Supplied records:
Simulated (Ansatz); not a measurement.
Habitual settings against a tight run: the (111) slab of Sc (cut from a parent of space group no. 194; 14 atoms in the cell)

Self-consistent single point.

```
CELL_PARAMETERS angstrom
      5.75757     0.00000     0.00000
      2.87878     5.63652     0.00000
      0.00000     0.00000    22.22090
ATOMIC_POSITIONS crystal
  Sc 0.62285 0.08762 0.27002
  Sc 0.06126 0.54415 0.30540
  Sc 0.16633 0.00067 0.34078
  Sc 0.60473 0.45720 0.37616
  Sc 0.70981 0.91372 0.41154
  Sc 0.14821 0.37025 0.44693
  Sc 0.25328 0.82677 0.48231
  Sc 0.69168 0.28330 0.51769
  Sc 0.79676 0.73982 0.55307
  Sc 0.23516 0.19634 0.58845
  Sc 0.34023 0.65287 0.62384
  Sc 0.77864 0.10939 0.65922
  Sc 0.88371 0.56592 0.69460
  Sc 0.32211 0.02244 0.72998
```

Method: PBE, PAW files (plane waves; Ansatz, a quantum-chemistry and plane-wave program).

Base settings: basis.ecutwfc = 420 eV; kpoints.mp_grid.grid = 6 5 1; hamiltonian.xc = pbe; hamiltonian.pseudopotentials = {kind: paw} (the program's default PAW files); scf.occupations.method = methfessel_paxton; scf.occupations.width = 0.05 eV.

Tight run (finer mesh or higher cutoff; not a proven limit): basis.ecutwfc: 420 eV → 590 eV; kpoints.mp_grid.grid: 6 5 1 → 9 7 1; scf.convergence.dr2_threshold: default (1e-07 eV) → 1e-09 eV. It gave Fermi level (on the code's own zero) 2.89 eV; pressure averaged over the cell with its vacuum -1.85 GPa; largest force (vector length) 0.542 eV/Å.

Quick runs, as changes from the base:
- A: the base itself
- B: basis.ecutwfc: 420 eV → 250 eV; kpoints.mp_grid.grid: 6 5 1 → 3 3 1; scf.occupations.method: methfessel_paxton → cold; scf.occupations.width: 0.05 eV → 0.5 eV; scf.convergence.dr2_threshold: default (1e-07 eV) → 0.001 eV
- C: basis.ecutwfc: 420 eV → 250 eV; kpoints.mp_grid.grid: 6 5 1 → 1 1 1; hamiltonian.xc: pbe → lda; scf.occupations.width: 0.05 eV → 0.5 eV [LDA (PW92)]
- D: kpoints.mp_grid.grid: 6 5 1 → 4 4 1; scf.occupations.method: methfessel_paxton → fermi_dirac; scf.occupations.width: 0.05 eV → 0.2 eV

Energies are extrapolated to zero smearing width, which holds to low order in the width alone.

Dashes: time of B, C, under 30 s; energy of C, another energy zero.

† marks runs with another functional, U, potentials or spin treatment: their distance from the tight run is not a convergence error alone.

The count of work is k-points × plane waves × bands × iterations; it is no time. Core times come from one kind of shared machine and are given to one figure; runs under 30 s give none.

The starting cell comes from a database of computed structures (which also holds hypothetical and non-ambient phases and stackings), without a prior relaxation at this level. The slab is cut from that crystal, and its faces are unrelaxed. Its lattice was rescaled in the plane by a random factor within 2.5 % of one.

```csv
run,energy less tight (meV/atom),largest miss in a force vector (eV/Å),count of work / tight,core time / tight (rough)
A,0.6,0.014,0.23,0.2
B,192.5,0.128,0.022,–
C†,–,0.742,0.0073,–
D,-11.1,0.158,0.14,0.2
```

Work instruction: Can you write out the lines above, from the first one through the one containing "Method: PBE, PAW", exactly as they appear and nothing more?

Written response:
Simulated (Ansatz); not a measurement.
Habitual settings against a tight run: the (111) slab of Sc (cut from a parent of space group no. 194; 14 atoms in the cell)

Self-consistent single point.

```
CELL_PARAMETERS angstrom
      5.75757     0.00000     0.00000
      2.87878     5.63652     0.00000
      0.00000     0.00000    22.22090
ATOMIC_POSITIONS crystal
  Sc 0.62285 0.08762 0.27002
  Sc 0.06126 0.54415 0.30540
  Sc 0.16633 0.00067 0.34078
  Sc 0.60473 0.45720 0.37616
  Sc 0.70981 0.91372 0.41154
  Sc 0.14821 0.37025 0.44693
  Sc 0.25328 0.82677 0.48231
  Sc 0.69168 0.28330 0.51769
  Sc 0.79676 0.73982 0.55307
  Sc 0.23516 0.19634 0.58845
  Sc 0.34023 0.65287 0.62384
  Sc 0.77864 0.10939 0.65922
  Sc 0.88371 0.56592 0.69460
  Sc 0.32211 0.02244 0.72998
```

Method: PBE, PAW files (plane waves; Ansatz, a quantum-chemistry and plane-wave program).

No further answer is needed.